Work order -
Reproduce only the top of the records, down to and including the line containing "Note: the run".

=== Section Start ===
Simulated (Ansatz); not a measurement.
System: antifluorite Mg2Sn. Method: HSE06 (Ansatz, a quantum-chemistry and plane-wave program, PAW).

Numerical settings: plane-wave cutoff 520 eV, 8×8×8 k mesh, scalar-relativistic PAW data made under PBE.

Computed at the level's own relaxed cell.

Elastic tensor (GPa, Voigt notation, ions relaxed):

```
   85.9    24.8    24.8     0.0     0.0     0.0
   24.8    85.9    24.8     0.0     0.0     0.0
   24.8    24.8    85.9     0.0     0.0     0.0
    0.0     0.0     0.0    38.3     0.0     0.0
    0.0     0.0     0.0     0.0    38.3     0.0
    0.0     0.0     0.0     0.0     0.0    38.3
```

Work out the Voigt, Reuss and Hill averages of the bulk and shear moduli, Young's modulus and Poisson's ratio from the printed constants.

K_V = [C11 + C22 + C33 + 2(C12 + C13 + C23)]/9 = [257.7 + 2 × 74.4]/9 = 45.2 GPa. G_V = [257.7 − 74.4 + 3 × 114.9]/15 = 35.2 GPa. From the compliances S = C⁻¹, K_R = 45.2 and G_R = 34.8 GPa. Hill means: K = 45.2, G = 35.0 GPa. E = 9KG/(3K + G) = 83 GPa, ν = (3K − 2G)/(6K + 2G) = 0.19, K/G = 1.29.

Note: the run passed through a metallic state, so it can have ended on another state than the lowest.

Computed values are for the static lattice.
=== Section End ===

Your response -
Simulated (Ansatz); not a measurement.
System: antifluorite Mg2Sn. Method: HSE06 (Ansatz, a quantum-chemistry and plane-wave program, PAW).

Numerical settings: plane-wave cutoff 520 eV, 8×8×8 k mesh, scalar-relativistic PAW data made under PBE.

Computed at the level's own relaxed cell.

Elastic tensor (GPa, Voigt notation, ions relaxed):

```
   85.9    24.8    24.8     0.0     0.0     0.0
   24.8    85.9    24.8     0.0     0.0     0.0
   24.8    24.8    85.9     0.0     0.0     0.0
    0.0     0.0     0.0    38.3     0.0     0.0
    0.0     0.0     0.0     0.0    38.3     0.0
    0.0     0.0     0.0     0.0     0.0    38.3
```

Work out the Voigt, Reuss and Hill averages of the bulk and shear moduli, Young's modulus and Poisson's ratio from the printed constants.

K_V = [C11 + C22 + C33 + 2(C12 + C13 + C23)]/9 = [257.7 + 2 × 74.4]/9 = 45.2 GPa. G_V = [257.7 − 74.4 + 3 × 114.9]/15 = 35.2 GPa. From the compliances S = C⁻¹, K_R = 45.2 and G_R = 34.8 GPa. Hill means: K = 45.2, G = 35.0 GPa. E = 9KG/(3K + G) = 83 GPa, ν = (3K − 2G)/(6K + 2G) = 0.19, K/G = 1.29.

Note: the run passed through a metallic state, so it can have ended on another state than the lowest.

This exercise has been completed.